· · · · · · ·

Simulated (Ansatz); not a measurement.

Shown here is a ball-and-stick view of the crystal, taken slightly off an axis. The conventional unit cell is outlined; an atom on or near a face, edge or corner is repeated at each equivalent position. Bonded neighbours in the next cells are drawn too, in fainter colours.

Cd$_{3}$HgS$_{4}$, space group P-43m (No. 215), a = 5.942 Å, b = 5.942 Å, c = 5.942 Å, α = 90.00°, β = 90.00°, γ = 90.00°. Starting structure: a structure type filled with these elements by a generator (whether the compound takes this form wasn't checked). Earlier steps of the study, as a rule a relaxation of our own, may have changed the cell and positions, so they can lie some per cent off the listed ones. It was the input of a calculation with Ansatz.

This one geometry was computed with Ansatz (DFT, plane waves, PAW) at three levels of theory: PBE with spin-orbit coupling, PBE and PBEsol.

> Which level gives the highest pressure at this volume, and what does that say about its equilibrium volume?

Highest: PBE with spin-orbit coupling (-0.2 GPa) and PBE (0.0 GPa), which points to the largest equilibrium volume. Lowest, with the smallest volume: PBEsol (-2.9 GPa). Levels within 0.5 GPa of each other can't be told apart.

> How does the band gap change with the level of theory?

· · · · · · ·

**ASSIGNMENT:** For this exercise, output exactly the lines above from the line with "This one geometry" to the line with "its equilibrium volume?", counting both, and leave out the rest.

**ANSWER BOX:**
This one geometry was computed with Ansatz (DFT, plane waves, PAW) at three levels of theory: PBE with spin-orbit coupling, PBE and PBEsol.

> Which level gives the highest pressure at this volume, and what does that say about its equilibrium volume?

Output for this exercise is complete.